▼
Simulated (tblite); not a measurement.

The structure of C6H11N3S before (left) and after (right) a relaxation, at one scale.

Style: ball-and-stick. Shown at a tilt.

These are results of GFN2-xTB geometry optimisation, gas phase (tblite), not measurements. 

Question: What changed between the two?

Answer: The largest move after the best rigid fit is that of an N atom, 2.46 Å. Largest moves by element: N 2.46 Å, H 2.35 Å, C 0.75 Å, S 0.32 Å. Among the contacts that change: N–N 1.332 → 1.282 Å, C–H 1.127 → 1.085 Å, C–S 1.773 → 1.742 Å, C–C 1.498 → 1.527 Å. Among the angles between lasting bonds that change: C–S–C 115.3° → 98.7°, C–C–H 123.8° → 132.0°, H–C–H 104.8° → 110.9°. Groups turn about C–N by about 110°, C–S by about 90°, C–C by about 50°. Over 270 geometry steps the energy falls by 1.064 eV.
▲

§ **Work task**: Start with the first line of the data and print every line exactly. The line containing "Question: What changed between the two?" is the last one to include.

§ **Task result**:
Simulated (tblite); not a measurement.

The structure of C6H11N3S before (left) and after (right) a relaxation, at one scale.

Style: ball-and-stick. Shown at a tilt.

These are results of GFN2-xTB geometry optimisation, gas phase (tblite), not measurements. 

Question: What changed between the two?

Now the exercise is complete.